EXERCISE: Restate, word for word, the lines from the opening line of the data through the line containing "width 0.05 eV", both included, and nothing else.

DATA UNDER STUDY:

# # # # #

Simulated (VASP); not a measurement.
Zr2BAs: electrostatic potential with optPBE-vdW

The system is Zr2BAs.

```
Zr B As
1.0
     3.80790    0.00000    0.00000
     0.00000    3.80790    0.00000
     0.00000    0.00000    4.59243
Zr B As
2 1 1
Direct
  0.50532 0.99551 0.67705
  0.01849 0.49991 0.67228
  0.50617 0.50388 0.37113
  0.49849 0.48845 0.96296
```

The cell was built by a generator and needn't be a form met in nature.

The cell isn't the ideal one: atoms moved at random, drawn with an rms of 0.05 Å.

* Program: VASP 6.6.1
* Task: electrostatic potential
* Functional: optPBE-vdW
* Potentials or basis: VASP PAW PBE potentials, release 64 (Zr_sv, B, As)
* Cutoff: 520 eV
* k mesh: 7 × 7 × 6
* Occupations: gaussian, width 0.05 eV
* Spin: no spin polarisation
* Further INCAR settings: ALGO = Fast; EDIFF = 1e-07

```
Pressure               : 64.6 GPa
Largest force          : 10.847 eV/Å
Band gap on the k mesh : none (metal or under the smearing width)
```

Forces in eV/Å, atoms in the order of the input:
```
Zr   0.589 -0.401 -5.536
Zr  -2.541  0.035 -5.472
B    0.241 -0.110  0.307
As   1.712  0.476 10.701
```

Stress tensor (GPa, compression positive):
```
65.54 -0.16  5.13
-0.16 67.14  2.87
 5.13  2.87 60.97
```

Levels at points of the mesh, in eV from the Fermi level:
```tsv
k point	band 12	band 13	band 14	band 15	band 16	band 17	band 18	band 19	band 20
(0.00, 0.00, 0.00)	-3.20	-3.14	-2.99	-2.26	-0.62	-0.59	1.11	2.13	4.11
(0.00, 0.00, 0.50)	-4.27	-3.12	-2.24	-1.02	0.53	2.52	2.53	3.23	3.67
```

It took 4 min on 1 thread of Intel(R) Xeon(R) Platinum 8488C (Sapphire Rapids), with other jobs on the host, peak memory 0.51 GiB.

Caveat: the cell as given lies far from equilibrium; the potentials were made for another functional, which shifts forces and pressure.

# # # # #

EXERCISE OUTPUT:
Simulated (VASP); not a measurement.
Zr2BAs: electrostatic potential with optPBE-vdW

The system is Zr2BAs.

```
Zr B As
1.0
     3.80790    0.00000    0.00000
     0.00000    3.80790    0.00000
     0.00000    0.00000    4.59243
Zr B As
2 1 1
Direct
  0.50532 0.99551 0.67705
  0.01849 0.49991 0.67228
  0.50617 0.50388 0.37113
  0.49849 0.48845 0.96296
```

The cell was built by a generator and needn't be a form met in nature.

The cell isn't the ideal one: atoms moved at random, drawn with an rms of 0.05 Å.

* Program: VASP 6.6.1
* Task: electrostatic potential
* Functional: optPBE-vdW
* Potentials or basis: VASP PAW PBE potentials, release 64 (Zr_sv, B, As)
* Cutoff: 520 eV
* k mesh: 7 × 7 × 6
* Occupations: gaussian, width 0.05 eV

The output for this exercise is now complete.